WORK REQUEST » Please copy, character for character, each line from the beginning of the listing to the line containing "G0W0@r2SCAN with 518", including both.

###
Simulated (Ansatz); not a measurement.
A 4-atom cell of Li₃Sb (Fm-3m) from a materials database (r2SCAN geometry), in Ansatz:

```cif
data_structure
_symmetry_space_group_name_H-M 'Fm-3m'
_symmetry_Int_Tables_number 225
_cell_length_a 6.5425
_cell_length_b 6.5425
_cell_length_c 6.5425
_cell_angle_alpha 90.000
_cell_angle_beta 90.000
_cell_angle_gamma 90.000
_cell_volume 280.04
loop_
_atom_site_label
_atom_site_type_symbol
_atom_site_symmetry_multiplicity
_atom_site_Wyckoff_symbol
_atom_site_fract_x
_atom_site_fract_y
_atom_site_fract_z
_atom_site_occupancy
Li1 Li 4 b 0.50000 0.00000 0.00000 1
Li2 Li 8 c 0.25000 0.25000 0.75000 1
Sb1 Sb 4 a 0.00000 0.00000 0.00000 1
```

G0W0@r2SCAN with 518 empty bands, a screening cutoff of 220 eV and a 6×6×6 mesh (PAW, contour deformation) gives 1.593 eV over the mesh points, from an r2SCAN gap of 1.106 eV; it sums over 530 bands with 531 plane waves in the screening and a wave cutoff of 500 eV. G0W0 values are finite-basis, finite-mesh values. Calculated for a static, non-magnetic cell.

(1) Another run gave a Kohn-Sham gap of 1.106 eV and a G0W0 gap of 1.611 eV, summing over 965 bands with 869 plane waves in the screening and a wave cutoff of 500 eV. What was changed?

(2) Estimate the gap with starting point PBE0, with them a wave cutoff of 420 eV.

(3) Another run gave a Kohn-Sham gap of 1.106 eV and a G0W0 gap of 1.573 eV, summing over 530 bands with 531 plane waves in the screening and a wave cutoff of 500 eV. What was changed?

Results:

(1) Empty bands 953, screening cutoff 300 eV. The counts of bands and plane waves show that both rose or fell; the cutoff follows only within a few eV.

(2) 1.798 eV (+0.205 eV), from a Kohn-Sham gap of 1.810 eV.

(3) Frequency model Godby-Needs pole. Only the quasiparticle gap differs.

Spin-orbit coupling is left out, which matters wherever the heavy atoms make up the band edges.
###

WRITTEN SOLUTION »
Simulated (Ansatz); not a measurement.
A 4-atom cell of Li₃Sb (Fm-3m) from a materials database (r2SCAN geometry), in Ansatz:

```cif
data_structure
_symmetry_space_group_name_H-M 'Fm-3m'
_symmetry_Int_Tables_number 225
_cell_length_a 6.5425
_cell_length_b 6.5425
_cell_length_c 6.5425
_cell_angle_alpha 90.000
_cell_angle_beta 90.000
_cell_angle_gamma 90.000
_cell_volume 280.04
loop_
_atom_site_label
_atom_site_type_symbol
_atom_site_symmetry_multiplicity
_atom_site_Wyckoff_symbol
_atom_site_fract_x
_atom_site_fract_y
_atom_site_fract_z
_atom_site_occupancy
Li1 Li 4 b 0.50000 0.00000 0.00000 1
Li2 Li 8 c 0.25000 0.25000 0.75000 1
Sb1 Sb 4 a 0.00000 0.00000 0.00000 1
```

G0W0@r2SCAN with 518 empty bands, a screening cutoff of 220 eV and a 6×6×6 mesh (PAW, contour deformation) gives 1.593 eV over the mesh points, from an r2SCAN gap of 1.106 eV; it sums over 530 bands with 531 plane waves in the screening and a wave cutoff of 500 eV. G0W0 values are finite-basis, finite-mesh values. Calculated for a static, non-magnetic cell.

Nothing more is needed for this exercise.